• **Required action**: Reproduce the data in its entirety, exactly as supplied.

• **Provided information**:
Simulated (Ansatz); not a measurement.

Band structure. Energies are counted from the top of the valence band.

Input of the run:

• **Worked solution**:
Simulated (Ansatz); not a measurement.

Band structure. Energies are counted from the top of the valence band.

Input of the run:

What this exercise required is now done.